■ **ACTION ITEM**
Here is a block of entries. Write out its lines exactly, from the first through the one containing "Program: Ansatz 0.2.0".

■ **RECORDS PROVIDED**
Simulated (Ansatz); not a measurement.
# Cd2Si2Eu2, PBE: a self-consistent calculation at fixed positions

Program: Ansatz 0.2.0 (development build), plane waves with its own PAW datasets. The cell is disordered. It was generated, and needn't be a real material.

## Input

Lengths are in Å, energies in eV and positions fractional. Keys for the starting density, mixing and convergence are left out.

■ **WORKED SOLUTION**
Simulated (Ansatz); not a measurement.
# Cd2Si2Eu2, PBE: a self-consistent calculation at fixed positions

Program: Ansatz 0.2.0 (development build), plane waves with its own PAW datasets. The cell is disordered. It was generated, and needn't be a real material.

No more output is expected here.